_Action item_
Each record that follows must be printed exactly as given.

_Dataset excerpts_
= = = = =
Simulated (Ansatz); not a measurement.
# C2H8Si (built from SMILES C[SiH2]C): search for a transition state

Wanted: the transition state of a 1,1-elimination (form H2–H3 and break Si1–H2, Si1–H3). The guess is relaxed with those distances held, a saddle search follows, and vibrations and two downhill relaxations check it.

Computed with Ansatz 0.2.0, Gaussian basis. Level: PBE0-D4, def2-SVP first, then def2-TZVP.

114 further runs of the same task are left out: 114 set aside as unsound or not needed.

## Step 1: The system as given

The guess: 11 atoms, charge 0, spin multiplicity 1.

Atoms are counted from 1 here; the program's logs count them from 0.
= = = = =

_Worked solution_
Simulated (Ansatz); not a measurement.
# C2H8Si (built from SMILES C[SiH2]C): search for a transition state

Wanted: the transition state of a 1,1-elimination (form H2–H3 and break Si1–H2, Si1–H3). The guess is relaxed with those distances held, a saddle search follows, and vibrations and two downhill relaxations check it.

Computed with Ansatz 0.2.0, Gaussian basis. Level: PBE0-D4, def2-SVP first, then def2-TZVP.

114 further runs of the same task are left out: 114 set aside as unsound or not needed.

## Step 1: The system as given

The guess: 11 atoms, charge 0, spin multiplicity 1.

Atoms are counted from 1 here; the program's logs count them from 0.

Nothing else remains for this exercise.